──────────────────────────────
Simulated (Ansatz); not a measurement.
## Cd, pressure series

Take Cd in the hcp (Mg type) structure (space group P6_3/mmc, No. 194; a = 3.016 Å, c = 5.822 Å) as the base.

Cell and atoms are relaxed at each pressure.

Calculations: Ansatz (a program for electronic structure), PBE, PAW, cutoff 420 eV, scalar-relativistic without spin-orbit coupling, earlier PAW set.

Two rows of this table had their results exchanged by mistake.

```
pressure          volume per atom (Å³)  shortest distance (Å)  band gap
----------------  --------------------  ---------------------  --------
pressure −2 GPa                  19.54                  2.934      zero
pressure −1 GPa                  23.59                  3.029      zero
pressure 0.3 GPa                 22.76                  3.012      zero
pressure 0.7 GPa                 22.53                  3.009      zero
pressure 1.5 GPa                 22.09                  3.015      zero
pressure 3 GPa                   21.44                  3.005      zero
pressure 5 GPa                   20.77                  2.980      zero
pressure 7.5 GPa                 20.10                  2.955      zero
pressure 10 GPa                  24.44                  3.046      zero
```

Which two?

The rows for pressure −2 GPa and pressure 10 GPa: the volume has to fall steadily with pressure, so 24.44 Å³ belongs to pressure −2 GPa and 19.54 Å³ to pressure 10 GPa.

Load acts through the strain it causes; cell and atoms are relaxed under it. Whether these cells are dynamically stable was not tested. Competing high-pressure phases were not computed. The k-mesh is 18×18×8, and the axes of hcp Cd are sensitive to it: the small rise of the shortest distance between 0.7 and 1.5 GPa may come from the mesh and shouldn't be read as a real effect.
──────────────────────────────

Lines from the top of the entries through the line with "Cell and atoms are relaxed at each pressure." are to be transcribed exactly, and nothing more.

* [EXERCISE SOLUTION]:
Simulated (Ansatz); not a measurement.
## Cd, pressure series

Take Cd in the hcp (Mg type) structure (space group P6_3/mmc, No. 194; a = 3.016 Å, c = 5.822 Å) as the base.

Cell and atoms are relaxed at each pressure.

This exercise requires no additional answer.